Please print each record exactly, omitting none of them.

═════ Information provided

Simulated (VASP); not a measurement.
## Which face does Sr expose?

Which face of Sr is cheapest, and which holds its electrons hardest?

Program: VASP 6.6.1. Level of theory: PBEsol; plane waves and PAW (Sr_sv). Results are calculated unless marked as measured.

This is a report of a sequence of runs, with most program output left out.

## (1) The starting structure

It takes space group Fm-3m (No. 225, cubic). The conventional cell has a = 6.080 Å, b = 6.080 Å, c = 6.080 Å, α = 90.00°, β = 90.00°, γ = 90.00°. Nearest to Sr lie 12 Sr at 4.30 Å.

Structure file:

══════════

> _Response box_:
Simulated (VASP); not a measurement.
## Which face does Sr expose?

Which face of Sr is cheapest, and which holds its electrons hardest?

Program: VASP 6.6.1. Level of theory: PBEsol; plane waves and PAW (Sr_sv). Results are calculated unless marked as measured.

This is a report of a sequence of runs, with most program output left out.

## (1) The starting structure

It takes space group Fm-3m (No. 225, cubic). The conventional cell has a = 6.080 Å, b = 6.080 Å, c = 6.080 Å, α = 90.00°, β = 90.00°, γ = 90.00°. Nearest to Sr lie 12 Sr at 4.30 Å.

Structure file:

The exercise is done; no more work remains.